# Records shown
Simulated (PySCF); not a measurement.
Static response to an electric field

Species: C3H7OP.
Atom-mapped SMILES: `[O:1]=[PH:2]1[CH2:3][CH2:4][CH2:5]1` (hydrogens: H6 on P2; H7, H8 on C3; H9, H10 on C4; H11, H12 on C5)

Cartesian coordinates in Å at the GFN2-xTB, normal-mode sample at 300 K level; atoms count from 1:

# Work request
All of the data above should be output exactly.

# Answer box
Simulated (PySCF); not a measurement.
Static response to an electric field

Species: C3H7OP.
Atom-mapped SMILES: `[O:1]=[PH:2]1[CH2:3][CH2:4][CH2:5]1` (hydrogens: H6 on P2; H7, H8 on C3; H9, H10 on C4; H11, H12 on C5)

Cartesian coordinates in Å at the GFN2-xTB, normal-mode sample at 300 K level; atoms count from 1:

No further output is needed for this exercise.